-- Extracted information follows --

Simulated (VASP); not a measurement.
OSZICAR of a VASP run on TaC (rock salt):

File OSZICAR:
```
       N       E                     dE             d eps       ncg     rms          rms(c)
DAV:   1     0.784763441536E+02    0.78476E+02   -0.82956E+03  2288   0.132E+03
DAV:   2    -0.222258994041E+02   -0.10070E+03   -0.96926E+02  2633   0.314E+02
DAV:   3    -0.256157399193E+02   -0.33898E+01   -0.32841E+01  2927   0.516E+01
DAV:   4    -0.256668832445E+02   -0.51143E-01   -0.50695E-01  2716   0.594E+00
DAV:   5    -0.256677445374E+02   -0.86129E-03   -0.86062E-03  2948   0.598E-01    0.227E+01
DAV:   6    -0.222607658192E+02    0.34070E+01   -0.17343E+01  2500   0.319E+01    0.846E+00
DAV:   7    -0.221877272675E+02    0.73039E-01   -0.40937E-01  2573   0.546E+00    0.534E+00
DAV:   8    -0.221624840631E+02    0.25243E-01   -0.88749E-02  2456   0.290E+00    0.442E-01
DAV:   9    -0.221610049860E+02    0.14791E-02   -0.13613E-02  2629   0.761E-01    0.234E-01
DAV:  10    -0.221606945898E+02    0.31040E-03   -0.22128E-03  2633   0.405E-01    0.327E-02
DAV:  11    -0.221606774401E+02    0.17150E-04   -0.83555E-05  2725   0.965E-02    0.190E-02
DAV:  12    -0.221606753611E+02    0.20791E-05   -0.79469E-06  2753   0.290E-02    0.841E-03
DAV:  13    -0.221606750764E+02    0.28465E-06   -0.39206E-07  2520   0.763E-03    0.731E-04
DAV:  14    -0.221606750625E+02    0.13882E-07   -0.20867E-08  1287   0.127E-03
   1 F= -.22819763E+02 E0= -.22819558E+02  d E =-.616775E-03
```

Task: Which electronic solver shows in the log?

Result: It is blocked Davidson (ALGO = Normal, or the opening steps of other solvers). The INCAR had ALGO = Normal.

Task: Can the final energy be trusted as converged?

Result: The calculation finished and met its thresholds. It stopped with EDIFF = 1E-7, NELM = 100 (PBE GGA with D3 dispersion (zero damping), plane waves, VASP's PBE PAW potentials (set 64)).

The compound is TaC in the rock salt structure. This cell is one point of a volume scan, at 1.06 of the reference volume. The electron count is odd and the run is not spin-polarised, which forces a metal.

-- Extracted information concluded --

● **Work order**: Above are the records; print exactly the lines from the line with "Task: Can the" to the line with "Result: The calculation", including both, and nothing else.

● **Response**:
Task: Can the final energy be trusted as converged?

Result: The calculation finished and met its thresholds. It stopped with EDIFF = 1E-7, NELM = 100 (PBE GGA with D3 dispersion (zero damping), plane waves, VASP's PBE PAW potentials (set 64)).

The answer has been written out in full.